Activity. An exact copy of all the records is the expected answer.

Extracted data.
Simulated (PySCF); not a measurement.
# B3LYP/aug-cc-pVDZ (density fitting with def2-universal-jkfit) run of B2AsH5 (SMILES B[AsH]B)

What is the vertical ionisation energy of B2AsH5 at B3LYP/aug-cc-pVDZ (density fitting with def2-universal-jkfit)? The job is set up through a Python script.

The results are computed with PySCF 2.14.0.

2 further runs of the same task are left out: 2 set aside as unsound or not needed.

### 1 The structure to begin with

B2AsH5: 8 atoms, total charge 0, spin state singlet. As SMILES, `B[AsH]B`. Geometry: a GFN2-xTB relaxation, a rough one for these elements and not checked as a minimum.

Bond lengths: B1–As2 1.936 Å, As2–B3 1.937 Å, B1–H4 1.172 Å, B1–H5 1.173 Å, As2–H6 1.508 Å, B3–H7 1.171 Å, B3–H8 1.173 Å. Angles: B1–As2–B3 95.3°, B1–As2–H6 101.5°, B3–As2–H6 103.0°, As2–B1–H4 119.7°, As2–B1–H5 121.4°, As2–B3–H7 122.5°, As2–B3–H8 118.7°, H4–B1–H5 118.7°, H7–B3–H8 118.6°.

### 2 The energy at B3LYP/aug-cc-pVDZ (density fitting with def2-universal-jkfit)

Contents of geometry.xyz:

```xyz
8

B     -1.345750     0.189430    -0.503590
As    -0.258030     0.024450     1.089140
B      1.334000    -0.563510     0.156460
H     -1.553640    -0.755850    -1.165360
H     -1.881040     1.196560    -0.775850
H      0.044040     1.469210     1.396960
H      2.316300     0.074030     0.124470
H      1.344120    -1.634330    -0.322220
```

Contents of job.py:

Exercise response.
Simulated (PySCF); not a measurement.
# B3LYP/aug-cc-pVDZ (density fitting with def2-universal-jkfit) run of B2AsH5 (SMILES B[AsH]B)

What is the vertical ionisation energy of B2AsH5 at B3LYP/aug-cc-pVDZ (density fitting with def2-universal-jkfit)? The job is set up through a Python script.

The results are computed with PySCF 2.14.0.

2 further runs of the same task are left out: 2 set aside as unsound or not needed.

### 1 The structure to begin with

B2AsH5: 8 atoms, total charge 0, spin state singlet. As SMILES, `B[AsH]B`. Geometry: a GFN2-xTB relaxation, a rough one for these elements and not checked as a minimum.

Bond lengths: B1–As2 1.936 Å, As2–B3 1.937 Å, B1–H4 1.172 Å, B1–H5 1.173 Å, As2–H6 1.508 Å, B3–H7 1.171 Å, B3–H8 1.173 Å. Angles: B1–As2–B3 95.3°, B1–As2–H6 101.5°, B3–As2–H6 103.0°, As2–B1–H4 119.7°, As2–B1–H5 121.4°, As2–B3–H7 122.5°, As2–B3–H8 118.7°, H4–B1–H5 118.7°, H7–B3–H8 118.6°.

### 2 The energy at B3LYP/aug-cc-pVDZ (density fitting with def2-universal-jkfit)

Contents of geometry.xyz:

```xyz
8

B     -1.345750     0.189430    -0.503590
As    -0.258030     0.024450     1.089140
B      1.334000    -0.563510     0.156460
H     -1.553640    -0.755850    -1.165360
H     -1.881040     1.196560    -0.775850
H      0.044040     1.469210     1.396960
H      2.316300     0.074030     0.124470
H      1.344120    -1.634330    -0.322220
```

Contents of job.py:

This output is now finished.